● **Required action**: Output only the lines from the start of the entries through the line holding "Note: the run". Each line must match the original exactly.

++++++++++++++++++++

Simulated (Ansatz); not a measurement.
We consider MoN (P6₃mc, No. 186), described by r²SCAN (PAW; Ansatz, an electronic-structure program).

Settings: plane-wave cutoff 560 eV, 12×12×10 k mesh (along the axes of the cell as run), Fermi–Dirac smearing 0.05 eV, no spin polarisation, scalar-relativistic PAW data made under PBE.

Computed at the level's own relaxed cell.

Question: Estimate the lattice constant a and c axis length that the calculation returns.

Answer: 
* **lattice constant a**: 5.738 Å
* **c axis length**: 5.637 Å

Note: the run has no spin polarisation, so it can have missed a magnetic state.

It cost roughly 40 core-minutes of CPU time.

++++++++++++++++++++

● **Exercise solution**:
Simulated (Ansatz); not a measurement.
We consider MoN (P6₃mc, No. 186), described by r²SCAN (PAW; Ansatz, an electronic-structure program).

Settings: plane-wave cutoff 560 eV, 12×12×10 k mesh (along the axes of the cell as run), Fermi–Dirac smearing 0.05 eV, no spin polarisation, scalar-relativistic PAW data made under PBE.

Computed at the level's own relaxed cell.

Question: Estimate the lattice constant a and c axis length that the calculation returns.

Answer: 
* **lattice constant a**: 5.738 Å
* **c axis length**: 5.637 Å

Note: the run has no spin polarisation, so it can have missed a magnetic state.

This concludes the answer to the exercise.